--------
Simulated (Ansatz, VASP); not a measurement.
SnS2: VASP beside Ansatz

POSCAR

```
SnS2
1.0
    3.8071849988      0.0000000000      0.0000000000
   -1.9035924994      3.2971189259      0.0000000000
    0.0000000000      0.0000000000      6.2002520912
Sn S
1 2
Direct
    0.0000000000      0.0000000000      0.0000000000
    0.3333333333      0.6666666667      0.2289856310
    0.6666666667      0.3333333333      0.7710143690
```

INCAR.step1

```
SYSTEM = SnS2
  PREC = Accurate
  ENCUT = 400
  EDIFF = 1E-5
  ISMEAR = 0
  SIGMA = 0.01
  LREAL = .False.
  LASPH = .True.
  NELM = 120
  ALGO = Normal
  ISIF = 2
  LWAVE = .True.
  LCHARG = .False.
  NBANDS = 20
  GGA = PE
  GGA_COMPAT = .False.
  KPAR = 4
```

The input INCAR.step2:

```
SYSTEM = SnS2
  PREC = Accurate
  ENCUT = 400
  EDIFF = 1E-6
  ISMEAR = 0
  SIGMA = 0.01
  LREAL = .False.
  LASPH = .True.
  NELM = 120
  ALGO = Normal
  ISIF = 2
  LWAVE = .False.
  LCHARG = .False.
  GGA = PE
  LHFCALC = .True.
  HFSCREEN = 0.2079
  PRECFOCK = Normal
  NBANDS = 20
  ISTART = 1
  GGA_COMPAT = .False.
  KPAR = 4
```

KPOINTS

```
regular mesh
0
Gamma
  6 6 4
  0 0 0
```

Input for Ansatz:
--------

### ACTIVITY
Starting with the first line of the data above, copy each line exactly until you reach the line with "INCAR.step1"; include that line as well.

### TASK RESULT
Simulated (Ansatz, VASP); not a measurement.
SnS2: VASP beside Ansatz

POSCAR

```
SnS2
1.0
    3.8071849988      0.0000000000      0.0000000000
   -1.9035924994      3.2971189259      0.0000000000
    0.0000000000      0.0000000000      6.2002520912
Sn S
1 2
Direct
    0.0000000000      0.0000000000      0.0000000000
    0.3333333333      0.6666666667      0.2289856310
    0.6666666667      0.3333333333      0.7710143690
```

INCAR.step1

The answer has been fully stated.